In your reply, reproduce the lines from the first one below to the line containing "0.96 | +0.007 |", inclusive, exactly as they stand.

*Material shown*
——————————

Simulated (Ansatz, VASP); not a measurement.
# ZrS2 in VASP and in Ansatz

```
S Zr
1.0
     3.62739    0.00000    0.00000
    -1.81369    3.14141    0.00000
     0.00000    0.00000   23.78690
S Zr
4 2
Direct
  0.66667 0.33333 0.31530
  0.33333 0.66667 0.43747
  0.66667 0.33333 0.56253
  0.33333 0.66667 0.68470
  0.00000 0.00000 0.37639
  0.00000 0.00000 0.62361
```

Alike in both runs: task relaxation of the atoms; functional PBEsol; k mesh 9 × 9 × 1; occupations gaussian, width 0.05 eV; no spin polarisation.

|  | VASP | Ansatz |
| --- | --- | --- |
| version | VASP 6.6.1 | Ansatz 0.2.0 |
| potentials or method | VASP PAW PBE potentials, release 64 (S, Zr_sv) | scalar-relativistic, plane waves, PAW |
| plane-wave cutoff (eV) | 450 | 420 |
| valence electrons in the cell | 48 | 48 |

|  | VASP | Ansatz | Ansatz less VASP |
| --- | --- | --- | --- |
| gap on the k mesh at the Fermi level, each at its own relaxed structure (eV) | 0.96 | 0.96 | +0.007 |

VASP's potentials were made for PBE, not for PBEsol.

——————————

*Task answer*
Simulated (Ansatz, VASP); not a measurement.
# ZrS2 in VASP and in Ansatz

```
S Zr
1.0
     3.62739    0.00000    0.00000
    -1.81369    3.14141    0.00000
     0.00000    0.00000   23.78690
S Zr
4 2
Direct
  0.66667 0.33333 0.31530
  0.33333 0.66667 0.43747
  0.66667 0.33333 0.56253
  0.33333 0.66667 0.68470
  0.00000 0.00000 0.37639
  0.00000 0.00000 0.62361
```

Alike in both runs: task relaxation of the atoms; functional PBEsol; k mesh 9 × 9 × 1; occupations gaussian, width 0.05 eV; no spin polarisation.

|  | VASP | Ansatz |
| --- | --- | --- |
| version | VASP 6.6.1 | Ansatz 0.2.0 |
| potentials or method | VASP PAW PBE potentials, release 64 (S, Zr_sv) | scalar-relativistic, plane waves, PAW |
| plane-wave cutoff (eV) | 450 | 420 |
| valence electrons in the cell | 48 | 48 |

|  | VASP | Ansatz | Ansatz less VASP |
| --- | --- | --- | --- |
| gap on the k mesh at the Fermi level, each at its own relaxed structure (eV) | 0.96 | 0.96 | +0.007 |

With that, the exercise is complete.